EXERCISE DATA —
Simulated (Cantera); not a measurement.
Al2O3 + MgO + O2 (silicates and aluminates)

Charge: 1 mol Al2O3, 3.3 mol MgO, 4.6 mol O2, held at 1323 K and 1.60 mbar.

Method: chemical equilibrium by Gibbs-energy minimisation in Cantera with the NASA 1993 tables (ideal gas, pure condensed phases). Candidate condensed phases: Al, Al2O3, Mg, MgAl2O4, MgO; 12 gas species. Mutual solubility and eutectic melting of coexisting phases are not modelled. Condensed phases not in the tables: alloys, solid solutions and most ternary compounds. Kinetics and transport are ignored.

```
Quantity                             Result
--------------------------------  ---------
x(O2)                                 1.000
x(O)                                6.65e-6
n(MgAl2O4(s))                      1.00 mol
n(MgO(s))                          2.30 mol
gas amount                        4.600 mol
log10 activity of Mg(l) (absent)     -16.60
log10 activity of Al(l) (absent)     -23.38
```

BRIEF — The answer must hold only the lines from the first line of the data through the line bearing "Charge: 1 mol", returned exactly.

YOUR SOLUTION —
Simulated (Cantera); not a measurement.
Al2O3 + MgO + O2 (silicates and aluminates)

Charge: 1 mol Al2O3, 3.3 mol MgO, 4.6 mol O2, held at 1323 K and 1.60 mbar.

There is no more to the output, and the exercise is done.